╭─ Excerpted data

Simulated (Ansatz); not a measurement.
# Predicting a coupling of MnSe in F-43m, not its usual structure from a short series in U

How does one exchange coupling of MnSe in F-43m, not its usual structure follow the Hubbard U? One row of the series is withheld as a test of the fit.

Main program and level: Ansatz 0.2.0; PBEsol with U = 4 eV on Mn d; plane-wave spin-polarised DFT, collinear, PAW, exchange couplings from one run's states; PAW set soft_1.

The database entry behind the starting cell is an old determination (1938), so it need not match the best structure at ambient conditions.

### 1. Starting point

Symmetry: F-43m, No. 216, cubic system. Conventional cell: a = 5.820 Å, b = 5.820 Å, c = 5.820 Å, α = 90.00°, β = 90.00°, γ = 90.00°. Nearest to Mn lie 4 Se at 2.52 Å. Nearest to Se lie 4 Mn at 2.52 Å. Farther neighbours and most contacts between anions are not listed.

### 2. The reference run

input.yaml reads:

╰─

- _Requirement_
Only the lines above from the one with "Symmetry: F-43m, No." up to and including the one with "### 2. The reference run" should be repeated, exactly as written.

- _Answer area_
Symmetry: F-43m, No. 216, cubic system. Conventional cell: a = 5.820 Å, b = 5.820 Å, c = 5.820 Å, α = 90.00°, β = 90.00°, γ = 90.00°. Nearest to Mn lie 4 Se at 2.52 Å. Nearest to Se lie 4 Mn at 2.52 Å. Farther neighbours and most contacts between anions are not listed.

### 2. The reference run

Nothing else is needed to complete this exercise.